========
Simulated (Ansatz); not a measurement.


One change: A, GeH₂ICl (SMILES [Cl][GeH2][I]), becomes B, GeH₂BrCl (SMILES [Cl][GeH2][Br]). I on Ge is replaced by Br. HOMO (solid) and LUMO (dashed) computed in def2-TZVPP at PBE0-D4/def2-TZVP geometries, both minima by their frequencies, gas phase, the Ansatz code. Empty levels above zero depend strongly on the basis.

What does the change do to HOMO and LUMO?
========

> Work request: Repeat the whole listing exactly, keeping every line intact.

> Result:
Simulated (Ansatz); not a measurement.


One change: A, GeH₂ICl (SMILES [Cl][GeH2][I]), becomes B, GeH₂BrCl (SMILES [Cl][GeH2][Br]). I on Ge is replaced by Br. HOMO (solid) and LUMO (dashed) computed in def2-TZVPP at PBE0-D4/def2-TZVP geometries, both minima by their frequencies, gas phase, the Ansatz code. Empty levels above zero depend strongly on the basis.

What does the change do to HOMO and LUMO?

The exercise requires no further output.